SUPPLIED MATERIAL:
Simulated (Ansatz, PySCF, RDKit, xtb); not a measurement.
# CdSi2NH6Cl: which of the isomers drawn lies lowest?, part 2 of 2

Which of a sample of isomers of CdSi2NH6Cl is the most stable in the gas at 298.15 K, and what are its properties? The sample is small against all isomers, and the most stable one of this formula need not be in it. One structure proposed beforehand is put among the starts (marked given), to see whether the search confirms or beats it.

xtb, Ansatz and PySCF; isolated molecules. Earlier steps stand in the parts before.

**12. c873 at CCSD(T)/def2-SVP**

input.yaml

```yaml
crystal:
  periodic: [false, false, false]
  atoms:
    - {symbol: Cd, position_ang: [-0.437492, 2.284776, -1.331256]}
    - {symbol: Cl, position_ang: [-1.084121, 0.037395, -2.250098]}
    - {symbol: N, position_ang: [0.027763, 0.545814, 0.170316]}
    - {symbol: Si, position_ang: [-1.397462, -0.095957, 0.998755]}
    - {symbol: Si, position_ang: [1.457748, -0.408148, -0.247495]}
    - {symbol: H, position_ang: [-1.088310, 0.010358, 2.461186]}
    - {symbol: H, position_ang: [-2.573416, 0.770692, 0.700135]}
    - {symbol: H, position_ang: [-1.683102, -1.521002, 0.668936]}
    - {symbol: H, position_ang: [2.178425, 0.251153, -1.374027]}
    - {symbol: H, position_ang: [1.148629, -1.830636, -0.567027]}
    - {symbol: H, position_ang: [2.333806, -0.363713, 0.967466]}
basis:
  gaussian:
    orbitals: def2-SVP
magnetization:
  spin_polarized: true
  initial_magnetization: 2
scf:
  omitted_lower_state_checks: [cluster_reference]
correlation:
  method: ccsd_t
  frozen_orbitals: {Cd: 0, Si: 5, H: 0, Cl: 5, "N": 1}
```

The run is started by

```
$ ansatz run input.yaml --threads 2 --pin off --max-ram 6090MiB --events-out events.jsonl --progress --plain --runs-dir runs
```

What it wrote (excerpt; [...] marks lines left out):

ASSIGNMENT: Print the lines above, unchanged, from the start of the records to the line with "# CdSi2NH6Cl: which", including that final line.

EXERCISE RESULT:
Simulated (Ansatz, PySCF, RDKit, xtb); not a measurement.
# CdSi2NH6Cl: which of the isomers drawn lies lowest?, part 2 of 2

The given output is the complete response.